◆ ◆ ◆ ◆ ◆ ◆ ◆

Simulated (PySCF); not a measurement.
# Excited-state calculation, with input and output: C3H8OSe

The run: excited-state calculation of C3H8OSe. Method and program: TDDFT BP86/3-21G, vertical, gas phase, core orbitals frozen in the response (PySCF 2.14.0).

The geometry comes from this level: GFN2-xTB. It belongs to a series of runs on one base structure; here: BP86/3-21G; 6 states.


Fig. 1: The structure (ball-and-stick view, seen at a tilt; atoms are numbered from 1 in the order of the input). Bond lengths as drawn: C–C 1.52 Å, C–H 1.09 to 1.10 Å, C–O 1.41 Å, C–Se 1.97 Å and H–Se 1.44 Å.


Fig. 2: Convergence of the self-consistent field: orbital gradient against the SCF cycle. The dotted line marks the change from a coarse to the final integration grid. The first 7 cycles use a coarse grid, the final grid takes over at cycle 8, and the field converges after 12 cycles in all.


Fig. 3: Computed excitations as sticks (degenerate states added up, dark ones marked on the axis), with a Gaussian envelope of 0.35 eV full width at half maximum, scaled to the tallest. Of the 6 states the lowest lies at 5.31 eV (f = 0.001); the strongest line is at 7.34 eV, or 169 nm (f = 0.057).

◆ ◆ ◆ ◆ ◆ ◆ ◆

__REQUIRED ACTION__
Reprint the listing above. Keep every line exactly as it is.

__WRITTEN RESPONSE__
Simulated (PySCF); not a measurement.
# Excited-state calculation, with input and output: C3H8OSe

The run: excited-state calculation of C3H8OSe. Method and program: TDDFT BP86/3-21G, vertical, gas phase, core orbitals frozen in the response (PySCF 2.14.0).

The geometry comes from this level: GFN2-xTB. It belongs to a series of runs on one base structure; here: BP86/3-21G; 6 states.


Fig. 1: The structure (ball-and-stick view, seen at a tilt; atoms are numbered from 1 in the order of the input). Bond lengths as drawn: C–C 1.52 Å, C–H 1.09 to 1.10 Å, C–O 1.41 Å, C–Se 1.97 Å and H–Se 1.44 Å.


Fig. 2: Convergence of the self-consistent field: orbital gradient against the SCF cycle. The dotted line marks the change from a coarse to the final integration grid. The first 7 cycles use a coarse grid, the final grid takes over at cycle 8, and the field converges after 12 cycles in all.


Fig. 3: Computed excitations as sticks (degenerate states added up, dark ones marked on the axis), with a Gaussian envelope of 0.35 eV full width at half maximum, scaled to the tallest. Of the 6 states the lowest lies at 5.31 eV (f = 0.001); the strongest line is at 7.34 eV, or 169 nm (f = 0.057).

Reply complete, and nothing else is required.